:::

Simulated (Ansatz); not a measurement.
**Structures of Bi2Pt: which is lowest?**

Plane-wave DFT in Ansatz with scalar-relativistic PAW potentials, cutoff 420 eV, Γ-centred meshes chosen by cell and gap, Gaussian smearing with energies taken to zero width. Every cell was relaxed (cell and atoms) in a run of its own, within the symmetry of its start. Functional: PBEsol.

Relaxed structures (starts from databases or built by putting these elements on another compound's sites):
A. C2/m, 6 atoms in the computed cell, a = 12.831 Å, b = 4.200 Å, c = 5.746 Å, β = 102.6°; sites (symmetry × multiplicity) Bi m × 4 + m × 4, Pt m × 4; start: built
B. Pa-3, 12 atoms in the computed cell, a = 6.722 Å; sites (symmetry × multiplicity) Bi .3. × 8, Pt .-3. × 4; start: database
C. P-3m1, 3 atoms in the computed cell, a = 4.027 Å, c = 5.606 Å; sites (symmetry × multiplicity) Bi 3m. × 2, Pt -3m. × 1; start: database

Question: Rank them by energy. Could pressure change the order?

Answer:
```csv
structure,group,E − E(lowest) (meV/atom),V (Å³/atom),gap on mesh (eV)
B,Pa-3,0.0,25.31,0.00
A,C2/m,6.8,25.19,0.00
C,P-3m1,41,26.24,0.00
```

:::

## Exercise
Above are the records; set each one down word for word.

## Task response
Simulated (Ansatz); not a measurement.
**Structures of Bi2Pt: which is lowest?**

Plane-wave DFT in Ansatz with scalar-relativistic PAW potentials, cutoff 420 eV, Γ-centred meshes chosen by cell and gap, Gaussian smearing with energies taken to zero width. Every cell was relaxed (cell and atoms) in a run of its own, within the symmetry of its start. Functional: PBEsol.

Relaxed structures (starts from databases or built by putting these elements on another compound's sites):
A. C2/m, 6 atoms in the computed cell, a = 12.831 Å, b = 4.200 Å, c = 5.746 Å, β = 102.6°; sites (symmetry × multiplicity) Bi m × 4 + m × 4, Pt m × 4; start: built
B. Pa-3, 12 atoms in the computed cell, a = 6.722 Å; sites (symmetry × multiplicity) Bi .3. × 8, Pt .-3. × 4; start: database
C. P-3m1, 3 atoms in the computed cell, a = 4.027 Å, c = 5.606 Å; sites (symmetry × multiplicity) Bi 3m. × 2, Pt -3m. × 1; start: database

Question: Rank them by energy. Could pressure change the order?

Answer:
```csv
structure,group,E − E(lowest) (meV/atom),V (Å³/atom),gap on mesh (eV)
B,Pa-3,0.0,25.31,0.00
A,C2/m,6.8,25.19,0.00
C,P-3m1,41,26.24,0.00
```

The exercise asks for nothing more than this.